※ ※ ※

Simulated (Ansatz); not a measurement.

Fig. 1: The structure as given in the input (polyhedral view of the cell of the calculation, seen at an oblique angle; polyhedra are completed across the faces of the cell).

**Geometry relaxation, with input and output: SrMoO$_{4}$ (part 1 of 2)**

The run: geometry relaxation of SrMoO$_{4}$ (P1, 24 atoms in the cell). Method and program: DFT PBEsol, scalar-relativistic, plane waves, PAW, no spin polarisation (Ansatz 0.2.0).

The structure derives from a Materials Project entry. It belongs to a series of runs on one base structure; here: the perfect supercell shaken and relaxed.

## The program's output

※ ※ ※

--- Requirement ---
One inclusive range is required: first line of the data through the line containing "The structure derives". Set it down exactly and output nothing else.

--- Your response ---
Simulated (Ansatz); not a measurement.

Fig. 1: The structure as given in the input (polyhedral view of the cell of the calculation, seen at an oblique angle; polyhedra are completed across the faces of the cell).

**Geometry relaxation, with input and output: SrMoO$_{4}$ (part 1 of 2)**

The run: geometry relaxation of SrMoO$_{4}$ (P1, 24 atoms in the cell). Method and program: DFT PBEsol, scalar-relativistic, plane waves, PAW, no spin polarisation (Ansatz 0.2.0).

The structure derives from a Materials Project entry. It belongs to a series of runs on one base structure; here: the perfect supercell shaken and relaxed.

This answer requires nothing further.